── Data extract ──

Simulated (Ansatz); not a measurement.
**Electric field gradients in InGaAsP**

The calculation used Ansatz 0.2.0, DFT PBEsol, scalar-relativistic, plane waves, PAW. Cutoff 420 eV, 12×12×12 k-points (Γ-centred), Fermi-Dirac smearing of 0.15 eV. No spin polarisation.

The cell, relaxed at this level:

───

Work task: The response should be an exact copy of every line above.

Exercise response:
Simulated (Ansatz); not a measurement.
**Electric field gradients in InGaAsP**

The calculation used Ansatz 0.2.0, DFT PBEsol, scalar-relativistic, plane waves, PAW. Cutoff 420 eV, 12×12×12 k-points (Γ-centred), Fermi-Dirac smearing of 0.15 eV. No spin polarisation.

The cell, relaxed at this level:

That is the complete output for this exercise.